From the first line to the last, return the material exactly.

[Entries shown Boundary: Start]

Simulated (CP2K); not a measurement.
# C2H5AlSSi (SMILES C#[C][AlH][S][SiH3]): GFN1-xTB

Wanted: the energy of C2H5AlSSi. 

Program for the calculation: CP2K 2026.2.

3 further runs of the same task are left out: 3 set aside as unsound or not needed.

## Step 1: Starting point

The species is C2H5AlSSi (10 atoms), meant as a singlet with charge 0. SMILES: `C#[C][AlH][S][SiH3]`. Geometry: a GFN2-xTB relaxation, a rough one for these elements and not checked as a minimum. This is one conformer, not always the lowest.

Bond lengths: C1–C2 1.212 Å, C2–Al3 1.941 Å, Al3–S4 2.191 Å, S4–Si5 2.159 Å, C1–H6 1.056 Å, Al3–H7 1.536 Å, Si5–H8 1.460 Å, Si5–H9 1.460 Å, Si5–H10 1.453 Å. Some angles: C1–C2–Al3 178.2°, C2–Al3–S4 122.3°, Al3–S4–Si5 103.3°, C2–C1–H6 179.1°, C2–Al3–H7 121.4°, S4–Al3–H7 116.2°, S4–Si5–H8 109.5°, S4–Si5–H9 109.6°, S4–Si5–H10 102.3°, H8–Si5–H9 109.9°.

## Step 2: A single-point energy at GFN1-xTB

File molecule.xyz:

[Entries shown Boundary: End]

- **Task solution**
Simulated (CP2K); not a measurement.
# C2H5AlSSi (SMILES C#[C][AlH][S][SiH3]): GFN1-xTB

Wanted: the energy of C2H5AlSSi. 

Program for the calculation: CP2K 2026.2.

3 further runs of the same task are left out: 3 set aside as unsound or not needed.

## Step 1: Starting point

The species is C2H5AlSSi (10 atoms), meant as a singlet with charge 0. SMILES: `C#[C][AlH][S][SiH3]`. Geometry: a GFN2-xTB relaxation, a rough one for these elements and not checked as a minimum. This is one conformer, not always the lowest.

Bond lengths: C1–C2 1.212 Å, C2–Al3 1.941 Å, Al3–S4 2.191 Å, S4–Si5 2.159 Å, C1–H6 1.056 Å, Al3–H7 1.536 Å, Si5–H8 1.460 Å, Si5–H9 1.460 Å, Si5–H10 1.453 Å. Some angles: C1–C2–Al3 178.2°, C2–Al3–S4 122.3°, Al3–S4–Si5 103.3°, C2–C1–H6 179.1°, C2–Al3–H7 121.4°, S4–Al3–H7 116.2°, S4–Si5–H8 109.5°, S4–Si5–H9 109.6°, S4–Si5–H10 102.3°, H8–Si5–H9 109.9°.

## Step 2: A single-point energy at GFN1-xTB

File molecule.xyz:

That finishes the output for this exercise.